[Extracted information]
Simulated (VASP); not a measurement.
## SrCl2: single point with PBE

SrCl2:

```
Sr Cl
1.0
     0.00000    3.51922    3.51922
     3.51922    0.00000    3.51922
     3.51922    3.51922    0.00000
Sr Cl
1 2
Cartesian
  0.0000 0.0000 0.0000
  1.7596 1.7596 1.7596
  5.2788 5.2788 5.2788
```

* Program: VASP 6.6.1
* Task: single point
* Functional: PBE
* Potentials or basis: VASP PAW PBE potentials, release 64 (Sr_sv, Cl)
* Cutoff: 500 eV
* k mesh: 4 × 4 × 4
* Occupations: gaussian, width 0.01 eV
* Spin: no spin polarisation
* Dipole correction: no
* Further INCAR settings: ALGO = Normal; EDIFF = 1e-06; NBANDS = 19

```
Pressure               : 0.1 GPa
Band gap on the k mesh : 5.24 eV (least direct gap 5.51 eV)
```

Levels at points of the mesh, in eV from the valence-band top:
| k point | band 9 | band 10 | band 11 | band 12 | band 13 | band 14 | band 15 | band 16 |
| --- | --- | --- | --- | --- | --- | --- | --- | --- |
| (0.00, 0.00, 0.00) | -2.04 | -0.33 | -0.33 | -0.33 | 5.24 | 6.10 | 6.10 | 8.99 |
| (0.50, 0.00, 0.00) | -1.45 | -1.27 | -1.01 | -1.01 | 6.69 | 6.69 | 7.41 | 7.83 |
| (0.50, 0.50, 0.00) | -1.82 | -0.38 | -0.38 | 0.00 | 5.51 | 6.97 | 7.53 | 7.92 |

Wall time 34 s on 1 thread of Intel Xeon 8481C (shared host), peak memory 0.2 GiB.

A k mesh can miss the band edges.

[Work request]
Return exactly the leading lines of the listing, stopping after the line in which "6.10 | 8.99 |" occurs.

[Task answer]
Simulated (VASP); not a measurement.
## SrCl2: single point with PBE

SrCl2:

```
Sr Cl
1.0
     0.00000    3.51922    3.51922
     3.51922    0.00000    3.51922
     3.51922    3.51922    0.00000
Sr Cl
1 2
Cartesian
  0.0000 0.0000 0.0000
  1.7596 1.7596 1.7596
  5.2788 5.2788 5.2788
```

* Program: VASP 6.6.1
* Task: single point
* Functional: PBE
* Potentials or basis: VASP PAW PBE potentials, release 64 (Sr_sv, Cl)
* Cutoff: 500 eV
* k mesh: 4 × 4 × 4
* Occupations: gaussian, width 0.01 eV
* Spin: no spin polarisation
* Dipole correction: no
* Further INCAR settings: ALGO = Normal; EDIFF = 1e-06; NBANDS = 19

```
Pressure               : 0.1 GPa
Band gap on the k mesh : 5.24 eV (least direct gap 5.51 eV)
```

Levels at points of the mesh, in eV from the valence-band top:
| k point | band 9 | band 10 | band 11 | band 12 | band 13 | band 14 | band 15 | band 16 |
| --- | --- | --- | --- | --- | --- | --- | --- | --- |
| (0.00, 0.00, 0.00) | -2.04 | -0.33 | -0.33 | -0.33 | 5.24 | 6.10 | 6.10 | 8.99 |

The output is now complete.